### Work instruction
Copy exactly the lines of the material below, starting with the first and including the line that holds "## Solubility, diffusivity".

### Excerpted records
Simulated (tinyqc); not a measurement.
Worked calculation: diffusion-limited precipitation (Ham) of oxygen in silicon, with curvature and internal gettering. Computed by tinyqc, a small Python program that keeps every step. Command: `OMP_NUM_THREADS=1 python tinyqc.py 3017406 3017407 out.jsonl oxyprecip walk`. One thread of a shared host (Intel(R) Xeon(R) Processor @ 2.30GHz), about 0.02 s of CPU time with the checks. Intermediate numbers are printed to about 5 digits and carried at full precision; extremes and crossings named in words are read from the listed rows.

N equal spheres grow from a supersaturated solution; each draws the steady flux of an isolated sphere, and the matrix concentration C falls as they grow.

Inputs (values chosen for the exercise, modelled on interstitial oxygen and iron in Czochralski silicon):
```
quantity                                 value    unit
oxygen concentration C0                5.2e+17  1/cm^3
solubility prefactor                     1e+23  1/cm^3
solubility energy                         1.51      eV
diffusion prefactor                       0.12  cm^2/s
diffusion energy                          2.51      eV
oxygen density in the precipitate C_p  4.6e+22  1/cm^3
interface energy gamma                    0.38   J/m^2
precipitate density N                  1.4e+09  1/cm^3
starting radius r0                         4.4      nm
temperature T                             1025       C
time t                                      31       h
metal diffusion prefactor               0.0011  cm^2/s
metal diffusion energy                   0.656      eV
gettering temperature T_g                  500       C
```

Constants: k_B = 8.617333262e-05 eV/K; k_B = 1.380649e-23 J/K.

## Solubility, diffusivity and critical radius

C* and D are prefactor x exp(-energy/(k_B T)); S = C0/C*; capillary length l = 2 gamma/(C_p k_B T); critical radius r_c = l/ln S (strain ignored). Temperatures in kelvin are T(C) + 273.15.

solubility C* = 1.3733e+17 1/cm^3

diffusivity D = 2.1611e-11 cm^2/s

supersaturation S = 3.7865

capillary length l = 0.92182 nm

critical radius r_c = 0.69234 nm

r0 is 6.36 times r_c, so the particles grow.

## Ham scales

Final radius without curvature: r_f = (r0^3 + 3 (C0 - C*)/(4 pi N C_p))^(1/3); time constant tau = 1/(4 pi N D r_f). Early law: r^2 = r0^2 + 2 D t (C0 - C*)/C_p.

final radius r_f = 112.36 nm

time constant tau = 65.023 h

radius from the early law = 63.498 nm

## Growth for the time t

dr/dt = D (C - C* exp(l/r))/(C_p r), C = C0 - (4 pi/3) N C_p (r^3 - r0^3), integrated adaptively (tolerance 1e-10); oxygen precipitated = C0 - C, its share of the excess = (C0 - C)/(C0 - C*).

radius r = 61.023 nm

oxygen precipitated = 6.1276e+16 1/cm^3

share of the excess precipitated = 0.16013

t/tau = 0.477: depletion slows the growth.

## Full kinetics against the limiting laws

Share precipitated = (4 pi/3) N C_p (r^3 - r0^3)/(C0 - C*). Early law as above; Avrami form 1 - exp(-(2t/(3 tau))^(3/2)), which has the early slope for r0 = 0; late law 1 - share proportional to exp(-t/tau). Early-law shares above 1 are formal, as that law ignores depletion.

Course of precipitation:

### Written reply
Simulated (tinyqc); not a measurement.
Worked calculation: diffusion-limited precipitation (Ham) of oxygen in silicon, with curvature and internal gettering. Computed by tinyqc, a small Python program that keeps every step. Command: `OMP_NUM_THREADS=1 python tinyqc.py 3017406 3017407 out.jsonl oxyprecip walk`. One thread of a shared host (Intel(R) Xeon(R) Processor @ 2.30GHz), about 0.02 s of CPU time with the checks. Intermediate numbers are printed to about 5 digits and carried at full precision; extremes and crossings named in words are read from the listed rows.

N equal spheres grow from a supersaturated solution; each draws the steady flux of an isolated sphere, and the matrix concentration C falls as they grow.

Inputs (values chosen for the exercise, modelled on interstitial oxygen and iron in Czochralski silicon):
```
quantity                                 value    unit
oxygen concentration C0                5.2e+17  1/cm^3
solubility prefactor                     1e+23  1/cm^3
solubility energy                         1.51      eV
diffusion prefactor                       0.12  cm^2/s
diffusion energy                          2.51      eV
oxygen density in the precipitate C_p  4.6e+22  1/cm^3
interface energy gamma                    0.38   J/m^2
precipitate density N                  1.4e+09  1/cm^3
starting radius r0                         4.4      nm
temperature T                             1025       C
time t                                      31       h
metal diffusion prefactor               0.0011  cm^2/s
metal diffusion energy                   0.656      eV
gettering temperature T_g                  500       C
```

Constants: k_B = 8.617333262e-05 eV/K; k_B = 1.380649e-23 J/K.

## Solubility, diffusivity and critical radius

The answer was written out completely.